Work order - Quote, with no changes, the lines that run from the top of the material to the line with "The species is CH3SSi(-).", both included.

------------------------------------------------------------

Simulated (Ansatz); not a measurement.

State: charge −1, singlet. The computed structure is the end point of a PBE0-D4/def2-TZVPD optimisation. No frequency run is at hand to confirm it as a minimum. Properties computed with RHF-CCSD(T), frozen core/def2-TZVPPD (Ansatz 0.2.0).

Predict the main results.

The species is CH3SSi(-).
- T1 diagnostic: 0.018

------------------------------------------------------------

Task answer -
Simulated (Ansatz); not a measurement.

State: charge −1, singlet. The computed structure is the end point of a PBE0-D4/def2-TZVPD optimisation. No frequency run is at hand to confirm it as a minimum. Properties computed with RHF-CCSD(T), frozen core/def2-TZVPPD (Ansatz 0.2.0).

Predict the main results.

The species is CH3SSi(-).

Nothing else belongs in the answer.